# SUPPLIED ENTRIES:
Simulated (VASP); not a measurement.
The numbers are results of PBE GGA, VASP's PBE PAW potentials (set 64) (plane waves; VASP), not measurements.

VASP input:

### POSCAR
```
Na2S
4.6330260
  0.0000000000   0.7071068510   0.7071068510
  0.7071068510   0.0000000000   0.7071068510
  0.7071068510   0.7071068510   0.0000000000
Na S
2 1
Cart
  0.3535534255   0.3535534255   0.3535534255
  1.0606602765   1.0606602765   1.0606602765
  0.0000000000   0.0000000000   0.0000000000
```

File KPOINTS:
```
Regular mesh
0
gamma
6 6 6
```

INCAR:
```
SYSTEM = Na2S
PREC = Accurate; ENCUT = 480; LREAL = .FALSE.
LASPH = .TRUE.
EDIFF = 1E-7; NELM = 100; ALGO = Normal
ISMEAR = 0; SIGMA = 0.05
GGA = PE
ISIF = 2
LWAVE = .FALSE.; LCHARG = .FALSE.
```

# EXERCISE:
Set down the material above in full, keeping each line exactly as it is.

# RESPONSE:
Simulated (VASP); not a measurement.
The numbers are results of PBE GGA, VASP's PBE PAW potentials (set 64) (plane waves; VASP), not measurements.

VASP input:

### POSCAR
```
Na2S
4.6330260
  0.0000000000   0.7071068510   0.7071068510
  0.7071068510   0.0000000000   0.7071068510
  0.7071068510   0.7071068510   0.0000000000
Na S
2 1
Cart
  0.3535534255   0.3535534255   0.3535534255
  1.0606602765   1.0606602765   1.0606602765
  0.0000000000   0.0000000000   0.0000000000
```

File KPOINTS:
```
Regular mesh
0
gamma
6 6 6
```

INCAR:
```
SYSTEM = Na2S
PREC = Accurate; ENCUT = 480; LREAL = .FALSE.
LASPH = .TRUE.
EDIFF = 1E-7; NELM = 100; ALGO = Normal
ISMEAR = 0; SIGMA = 0.05
GGA = PE
ISIF = 2
LWAVE = .FALSE.; LCHARG = .FALSE.
```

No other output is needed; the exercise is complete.